▸ **WORK REQUEST**: Your task is to quote the records from their first line through the line containing "Aim: the single point of GdAg with PBEsol.", with nothing added or left out.

▸ **INPUT DATA**:
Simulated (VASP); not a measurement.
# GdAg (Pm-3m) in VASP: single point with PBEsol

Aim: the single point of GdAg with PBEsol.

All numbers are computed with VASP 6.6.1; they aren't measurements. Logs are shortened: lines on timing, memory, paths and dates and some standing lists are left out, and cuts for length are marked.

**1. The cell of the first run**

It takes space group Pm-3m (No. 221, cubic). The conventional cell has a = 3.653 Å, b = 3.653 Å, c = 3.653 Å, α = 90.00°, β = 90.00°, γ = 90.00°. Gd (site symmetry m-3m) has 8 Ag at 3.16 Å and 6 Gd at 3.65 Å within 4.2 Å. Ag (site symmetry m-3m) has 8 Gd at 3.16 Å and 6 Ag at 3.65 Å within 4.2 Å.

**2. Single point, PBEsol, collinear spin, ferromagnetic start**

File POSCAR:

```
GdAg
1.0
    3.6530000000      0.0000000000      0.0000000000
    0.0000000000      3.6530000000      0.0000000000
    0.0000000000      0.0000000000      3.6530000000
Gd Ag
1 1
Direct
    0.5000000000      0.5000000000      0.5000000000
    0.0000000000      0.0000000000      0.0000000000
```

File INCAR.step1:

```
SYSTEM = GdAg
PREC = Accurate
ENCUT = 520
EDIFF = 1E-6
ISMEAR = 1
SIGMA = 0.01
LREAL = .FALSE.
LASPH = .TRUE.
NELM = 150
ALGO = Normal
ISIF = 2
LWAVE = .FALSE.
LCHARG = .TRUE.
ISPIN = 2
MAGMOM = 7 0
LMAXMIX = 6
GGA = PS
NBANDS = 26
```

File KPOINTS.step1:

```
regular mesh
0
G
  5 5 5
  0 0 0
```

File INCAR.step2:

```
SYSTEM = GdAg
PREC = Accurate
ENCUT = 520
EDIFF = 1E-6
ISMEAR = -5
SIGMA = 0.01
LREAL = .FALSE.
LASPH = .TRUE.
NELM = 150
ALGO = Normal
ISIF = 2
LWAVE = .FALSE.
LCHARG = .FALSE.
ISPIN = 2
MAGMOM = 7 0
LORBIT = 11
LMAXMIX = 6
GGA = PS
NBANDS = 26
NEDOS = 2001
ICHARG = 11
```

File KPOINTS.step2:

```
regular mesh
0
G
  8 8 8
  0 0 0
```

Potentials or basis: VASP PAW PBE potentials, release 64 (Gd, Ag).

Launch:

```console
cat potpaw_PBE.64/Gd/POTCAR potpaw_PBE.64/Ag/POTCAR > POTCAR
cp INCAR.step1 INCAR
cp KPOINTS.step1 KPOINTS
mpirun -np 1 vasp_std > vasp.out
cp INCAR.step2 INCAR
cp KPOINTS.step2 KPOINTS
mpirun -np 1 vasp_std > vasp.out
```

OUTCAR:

▸ **ANSWER AREA**:
Simulated (VASP); not a measurement.
# GdAg (Pm-3m) in VASP: single point with PBEsol

Aim: the single point of GdAg with PBEsol.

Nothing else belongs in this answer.